Print the data below exactly as it appears.

Data for review ▸
§
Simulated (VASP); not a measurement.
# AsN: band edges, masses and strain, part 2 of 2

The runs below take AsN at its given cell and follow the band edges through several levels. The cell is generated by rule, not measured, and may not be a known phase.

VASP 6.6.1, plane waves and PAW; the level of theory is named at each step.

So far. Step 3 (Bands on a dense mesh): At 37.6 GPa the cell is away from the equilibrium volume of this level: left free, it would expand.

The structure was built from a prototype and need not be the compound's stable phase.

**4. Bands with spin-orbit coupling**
§

Solution ▸
Simulated (VASP); not a measurement.
# AsN: band edges, masses and strain, part 2 of 2

The runs below take AsN at its given cell and follow the band edges through several levels. The cell is generated by rule, not measured, and may not be a known phase.

VASP 6.6.1, plane waves and PAW; the level of theory is named at each step.

So far. Step 3 (Bands on a dense mesh): At 37.6 GPa the cell is away from the equilibrium volume of this level: left free, it would expand.

The structure was built from a prototype and need not be the compound's stable phase.

**4. Bands with spin-orbit coupling**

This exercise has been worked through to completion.